== Segment start ==
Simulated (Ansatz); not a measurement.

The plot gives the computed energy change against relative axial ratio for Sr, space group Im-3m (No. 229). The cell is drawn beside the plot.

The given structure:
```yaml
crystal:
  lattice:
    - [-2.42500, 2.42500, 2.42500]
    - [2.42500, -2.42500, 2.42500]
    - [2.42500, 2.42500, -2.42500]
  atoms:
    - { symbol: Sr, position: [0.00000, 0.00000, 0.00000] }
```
== Segment end ==

* Work instruction *
Transcribe the data above completely and exactly.

* Written reply *
Simulated (Ansatz); not a measurement.

The plot gives the computed energy change against relative axial ratio for Sr, space group Im-3m (No. 229). The cell is drawn beside the plot.

The given structure:
```yaml
crystal:
  lattice:
    - [-2.42500, 2.42500, 2.42500]
    - [2.42500, -2.42500, 2.42500]
    - [2.42500, 2.42500, -2.42500]
  atoms:
    - { symbol: Sr, position: [0.00000, 0.00000, 0.00000] }
```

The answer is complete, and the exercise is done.